ACTIVITY:
Every line below from the one containing "Which arrow points" through the one containing "Answer. D. The dipole moment is 3.13 D." must be transcribed exactly. Omit all lines outside that stretch.

***

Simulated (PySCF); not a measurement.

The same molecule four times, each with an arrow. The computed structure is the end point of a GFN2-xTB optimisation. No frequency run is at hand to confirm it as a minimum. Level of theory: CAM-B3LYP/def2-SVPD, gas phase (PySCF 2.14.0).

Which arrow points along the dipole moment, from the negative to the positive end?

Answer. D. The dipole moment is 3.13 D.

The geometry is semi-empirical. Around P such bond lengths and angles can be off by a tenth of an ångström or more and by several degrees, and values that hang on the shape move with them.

***

RESULT:
Which arrow points along the dipole moment, from the negative to the positive end?

Answer. D. The dipole moment is 3.13 D.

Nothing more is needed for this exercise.